ASSIGNED TASK
Transcribe the data below verbatim from the line with "Long-wave Fourier components" to the line with "-4.05 | -0.38 |". Include both of those lines.

INPUT DATA
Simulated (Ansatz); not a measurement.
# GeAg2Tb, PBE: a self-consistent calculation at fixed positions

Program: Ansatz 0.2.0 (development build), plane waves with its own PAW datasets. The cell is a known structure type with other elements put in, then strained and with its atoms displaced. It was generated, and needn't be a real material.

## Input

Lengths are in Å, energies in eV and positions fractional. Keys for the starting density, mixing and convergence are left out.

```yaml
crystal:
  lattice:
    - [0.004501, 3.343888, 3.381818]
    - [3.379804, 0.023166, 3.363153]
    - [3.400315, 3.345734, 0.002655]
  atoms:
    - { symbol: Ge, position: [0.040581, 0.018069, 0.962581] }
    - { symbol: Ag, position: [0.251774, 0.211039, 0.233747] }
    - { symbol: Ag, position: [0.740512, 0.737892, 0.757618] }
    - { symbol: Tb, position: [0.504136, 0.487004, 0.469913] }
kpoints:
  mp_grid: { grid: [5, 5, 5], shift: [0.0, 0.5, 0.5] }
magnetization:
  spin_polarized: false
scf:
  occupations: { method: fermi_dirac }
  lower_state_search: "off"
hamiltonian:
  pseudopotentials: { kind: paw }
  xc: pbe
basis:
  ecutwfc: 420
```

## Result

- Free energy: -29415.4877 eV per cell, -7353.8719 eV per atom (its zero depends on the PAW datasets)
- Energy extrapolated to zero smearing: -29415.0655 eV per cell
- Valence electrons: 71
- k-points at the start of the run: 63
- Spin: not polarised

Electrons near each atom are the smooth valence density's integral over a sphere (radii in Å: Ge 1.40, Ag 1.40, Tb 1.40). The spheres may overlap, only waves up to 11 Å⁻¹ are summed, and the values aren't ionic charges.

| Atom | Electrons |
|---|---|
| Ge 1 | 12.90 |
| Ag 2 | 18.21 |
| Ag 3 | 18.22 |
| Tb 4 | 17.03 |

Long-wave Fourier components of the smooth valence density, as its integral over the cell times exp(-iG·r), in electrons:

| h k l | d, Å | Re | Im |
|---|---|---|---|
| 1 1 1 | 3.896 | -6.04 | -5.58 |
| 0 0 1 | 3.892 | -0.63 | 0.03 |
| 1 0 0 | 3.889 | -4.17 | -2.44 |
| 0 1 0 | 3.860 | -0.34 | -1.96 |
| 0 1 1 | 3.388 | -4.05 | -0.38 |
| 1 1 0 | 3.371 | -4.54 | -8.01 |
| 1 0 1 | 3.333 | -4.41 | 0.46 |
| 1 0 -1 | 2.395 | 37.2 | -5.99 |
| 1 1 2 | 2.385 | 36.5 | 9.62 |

WRITTEN SOLUTION
Long-wave Fourier components of the smooth valence density, as its integral over the cell times exp(-iG·r), in electrons:

| h k l | d, Å | Re | Im |
|---|---|---|---|
| 1 1 1 | 3.896 | -6.04 | -5.58 |
| 0 0 1 | 3.892 | -0.63 | 0.03 |
| 1 0 0 | 3.889 | -4.17 | -2.44 |
| 0 1 0 | 3.860 | -0.34 | -1.96 |
| 0 1 1 | 3.388 | -4.05 | -0.38 |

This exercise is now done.